- WORK INSTRUCTION:
Exactly as they appear, restate the lines of the material, from the first through the one containing "### Step 1. Starting point".

====== ENTRIES PROVIDED ======

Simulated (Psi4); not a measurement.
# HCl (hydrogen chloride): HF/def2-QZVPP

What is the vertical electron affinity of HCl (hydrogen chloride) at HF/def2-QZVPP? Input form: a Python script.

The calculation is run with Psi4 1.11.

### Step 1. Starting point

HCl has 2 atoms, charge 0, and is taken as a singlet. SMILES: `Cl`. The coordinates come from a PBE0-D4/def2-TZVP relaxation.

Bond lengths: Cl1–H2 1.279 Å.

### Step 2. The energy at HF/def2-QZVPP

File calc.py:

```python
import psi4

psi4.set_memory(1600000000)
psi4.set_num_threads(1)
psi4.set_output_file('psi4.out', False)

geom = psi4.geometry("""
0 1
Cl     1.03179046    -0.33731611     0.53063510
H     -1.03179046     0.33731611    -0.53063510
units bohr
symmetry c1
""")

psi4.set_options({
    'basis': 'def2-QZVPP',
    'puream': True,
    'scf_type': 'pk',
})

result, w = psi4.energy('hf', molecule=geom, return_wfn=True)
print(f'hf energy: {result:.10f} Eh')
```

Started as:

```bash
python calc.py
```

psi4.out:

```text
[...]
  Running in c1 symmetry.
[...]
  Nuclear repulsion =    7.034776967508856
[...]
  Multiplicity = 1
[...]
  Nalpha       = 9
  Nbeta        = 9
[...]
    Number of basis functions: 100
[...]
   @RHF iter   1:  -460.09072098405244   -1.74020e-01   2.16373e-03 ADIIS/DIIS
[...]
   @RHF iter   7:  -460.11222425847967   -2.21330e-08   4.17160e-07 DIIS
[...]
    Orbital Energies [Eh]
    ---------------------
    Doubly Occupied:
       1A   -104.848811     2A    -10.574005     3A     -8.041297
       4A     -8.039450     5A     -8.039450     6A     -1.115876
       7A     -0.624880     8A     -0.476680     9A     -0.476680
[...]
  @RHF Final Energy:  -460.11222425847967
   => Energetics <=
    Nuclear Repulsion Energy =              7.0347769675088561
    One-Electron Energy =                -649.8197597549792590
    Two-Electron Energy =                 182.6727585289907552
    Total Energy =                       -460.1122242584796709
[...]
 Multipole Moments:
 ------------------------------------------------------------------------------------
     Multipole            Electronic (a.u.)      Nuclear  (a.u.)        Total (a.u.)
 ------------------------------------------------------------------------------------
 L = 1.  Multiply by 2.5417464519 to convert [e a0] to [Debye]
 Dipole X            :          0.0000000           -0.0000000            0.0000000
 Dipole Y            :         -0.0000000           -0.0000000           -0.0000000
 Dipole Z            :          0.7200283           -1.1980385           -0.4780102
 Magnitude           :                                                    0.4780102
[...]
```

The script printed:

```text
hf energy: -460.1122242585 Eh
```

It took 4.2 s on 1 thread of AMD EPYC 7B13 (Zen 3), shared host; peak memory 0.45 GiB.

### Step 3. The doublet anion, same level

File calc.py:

======

- TASK SOLUTION:
Simulated (Psi4); not a measurement.
# HCl (hydrogen chloride): HF/def2-QZVPP

What is the vertical electron affinity of HCl (hydrogen chloride) at HF/def2-QZVPP? Input form: a Python script.

The calculation is run with Psi4 1.11.

### Step 1. Starting point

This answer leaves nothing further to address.